---*---

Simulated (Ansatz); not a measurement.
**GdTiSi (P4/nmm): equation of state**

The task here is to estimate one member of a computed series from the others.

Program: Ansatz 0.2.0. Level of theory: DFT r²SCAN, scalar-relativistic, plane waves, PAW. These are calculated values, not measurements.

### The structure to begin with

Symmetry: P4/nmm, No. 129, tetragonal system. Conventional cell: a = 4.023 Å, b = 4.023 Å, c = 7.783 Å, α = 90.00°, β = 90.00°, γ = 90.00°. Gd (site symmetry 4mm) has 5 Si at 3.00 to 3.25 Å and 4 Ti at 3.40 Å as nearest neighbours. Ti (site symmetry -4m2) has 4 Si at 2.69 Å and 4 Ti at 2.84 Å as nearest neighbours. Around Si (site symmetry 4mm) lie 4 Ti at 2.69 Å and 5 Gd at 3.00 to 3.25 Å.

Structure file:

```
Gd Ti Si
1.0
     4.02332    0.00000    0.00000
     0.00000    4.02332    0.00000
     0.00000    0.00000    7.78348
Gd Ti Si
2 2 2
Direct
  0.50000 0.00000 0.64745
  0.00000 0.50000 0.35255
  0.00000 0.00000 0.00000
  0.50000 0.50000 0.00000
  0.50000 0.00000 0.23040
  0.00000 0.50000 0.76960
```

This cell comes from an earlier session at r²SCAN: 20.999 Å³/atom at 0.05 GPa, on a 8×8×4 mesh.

---*---

• [REQUIRED ACTION] Copy each line of the data exactly, please.

• [REPLY]
Simulated (Ansatz); not a measurement.
**GdTiSi (P4/nmm): equation of state**

The task here is to estimate one member of a computed series from the others.

Program: Ansatz 0.2.0. Level of theory: DFT r²SCAN, scalar-relativistic, plane waves, PAW. These are calculated values, not measurements.

### The structure to begin with

Symmetry: P4/nmm, No. 129, tetragonal system. Conventional cell: a = 4.023 Å, b = 4.023 Å, c = 7.783 Å, α = 90.00°, β = 90.00°, γ = 90.00°. Gd (site symmetry 4mm) has 5 Si at 3.00 to 3.25 Å and 4 Ti at 3.40 Å as nearest neighbours. Ti (site symmetry -4m2) has 4 Si at 2.69 Å and 4 Ti at 2.84 Å as nearest neighbours. Around Si (site symmetry 4mm) lie 4 Ti at 2.69 Å and 5 Gd at 3.00 to 3.25 Å.

Structure file:

```
Gd Ti Si
1.0
     4.02332    0.00000    0.00000
     0.00000    4.02332    0.00000
     0.00000    0.00000    7.78348
Gd Ti Si
2 2 2
Direct
  0.50000 0.00000 0.64745
  0.00000 0.50000 0.35255
  0.00000 0.00000 0.00000
  0.50000 0.50000 0.00000
  0.50000 0.00000 0.23040
  0.00000 0.50000 0.76960
```

This cell comes from an earlier session at r²SCAN: 20.999 Å³/atom at 0.05 GPa, on a 8×8×4 mesh.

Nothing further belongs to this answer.